◆ WORK REQUEST
Retype every record below exactly as it appears.

◆ RECORD EXTRACTS
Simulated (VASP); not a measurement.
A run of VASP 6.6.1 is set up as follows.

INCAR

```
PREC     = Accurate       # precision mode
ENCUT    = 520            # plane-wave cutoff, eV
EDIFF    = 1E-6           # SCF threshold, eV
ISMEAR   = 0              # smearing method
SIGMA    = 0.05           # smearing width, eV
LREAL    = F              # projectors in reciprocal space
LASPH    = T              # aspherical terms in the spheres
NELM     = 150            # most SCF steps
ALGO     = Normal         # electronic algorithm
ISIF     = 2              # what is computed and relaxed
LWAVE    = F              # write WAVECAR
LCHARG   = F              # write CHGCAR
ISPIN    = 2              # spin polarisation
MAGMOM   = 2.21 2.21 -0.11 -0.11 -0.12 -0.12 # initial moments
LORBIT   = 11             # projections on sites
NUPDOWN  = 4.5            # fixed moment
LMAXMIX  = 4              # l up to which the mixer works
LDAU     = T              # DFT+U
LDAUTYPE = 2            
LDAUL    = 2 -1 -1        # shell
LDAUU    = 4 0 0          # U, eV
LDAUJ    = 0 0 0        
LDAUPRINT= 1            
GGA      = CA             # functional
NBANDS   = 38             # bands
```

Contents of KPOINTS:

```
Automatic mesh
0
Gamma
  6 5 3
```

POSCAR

◆ EXERCISE RESPONSE
Simulated (VASP); not a measurement.
A run of VASP 6.6.1 is set up as follows.

INCAR

```
PREC     = Accurate       # precision mode
ENCUT    = 520            # plane-wave cutoff, eV
EDIFF    = 1E-6           # SCF threshold, eV
ISMEAR   = 0              # smearing method
SIGMA    = 0.05           # smearing width, eV
LREAL    = F              # projectors in reciprocal space
LASPH    = T              # aspherical terms in the spheres
NELM     = 150            # most SCF steps
ALGO     = Normal         # electronic algorithm
ISIF     = 2              # what is computed and relaxed
LWAVE    = F              # write WAVECAR
LCHARG   = F              # write CHGCAR
ISPIN    = 2              # spin polarisation
MAGMOM   = 2.21 2.21 -0.11 -0.11 -0.12 -0.12 # initial moments
LORBIT   = 11             # projections on sites
NUPDOWN  = 4.5            # fixed moment
LMAXMIX  = 4              # l up to which the mixer works
LDAU     = T              # DFT+U
LDAUTYPE = 2            
LDAUL    = 2 -1 -1        # shell
LDAUU    = 4 0 0          # U, eV
LDAUJ    = 0 0 0        
LDAUPRINT= 1            
GGA      = CA             # functional
NBANDS   = 38             # bands
```

Contents of KPOINTS:

```
Automatic mesh
0
Gamma
  6 5 3
```

POSCAR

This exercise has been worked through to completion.